(PROVIDED INFORMATION)
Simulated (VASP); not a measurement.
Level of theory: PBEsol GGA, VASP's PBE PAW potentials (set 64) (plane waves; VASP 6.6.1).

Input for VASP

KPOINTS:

(ACTION ITEM)
Please make an exact copy of the lines above from the line with "Level of theory: PBEsol" through the line with "Input for VASP", both ends included.

(ANSWER SECTION)
Level of theory: PBEsol GGA, VASP's PBE PAW potentials (set 64) (plane waves; VASP 6.6.1).

Input for VASP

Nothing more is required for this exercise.